§ Activity
Each line from the start of the records through the line containing "The computed pressure" is to be transcribed exactly, and no other line is to be included.

§ Information supplied
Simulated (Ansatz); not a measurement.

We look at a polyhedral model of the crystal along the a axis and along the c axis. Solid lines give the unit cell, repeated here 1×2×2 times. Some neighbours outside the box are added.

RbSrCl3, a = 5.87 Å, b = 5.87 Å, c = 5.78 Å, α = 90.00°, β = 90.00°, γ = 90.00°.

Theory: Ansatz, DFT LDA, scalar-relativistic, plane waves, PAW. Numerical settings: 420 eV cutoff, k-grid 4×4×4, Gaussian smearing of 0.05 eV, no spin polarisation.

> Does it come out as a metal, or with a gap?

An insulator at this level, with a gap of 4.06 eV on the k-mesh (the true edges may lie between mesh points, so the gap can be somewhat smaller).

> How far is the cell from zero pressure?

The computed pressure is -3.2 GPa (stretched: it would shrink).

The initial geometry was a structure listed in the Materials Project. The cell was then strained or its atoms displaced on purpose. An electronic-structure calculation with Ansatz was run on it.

§ Written answer
Simulated (Ansatz); not a measurement.

We look at a polyhedral model of the crystal along the a axis and along the c axis. Solid lines give the unit cell, repeated here 1×2×2 times. Some neighbours outside the box are added.

RbSrCl3, a = 5.87 Å, b = 5.87 Å, c = 5.78 Å, α = 90.00°, β = 90.00°, γ = 90.00°.

Theory: Ansatz, DFT LDA, scalar-relativistic, plane waves, PAW. Numerical settings: 420 eV cutoff, k-grid 4×4×4, Gaussian smearing of 0.05 eV, no spin polarisation.

> Does it come out as a metal, or with a gap?

An insulator at this level, with a gap of 4.06 eV on the k-mesh (the true edges may lie between mesh points, so the gap can be somewhat smaller).

> How far is the cell from zero pressure?

The computed pressure is -3.2 GPa (stretched: it would shrink).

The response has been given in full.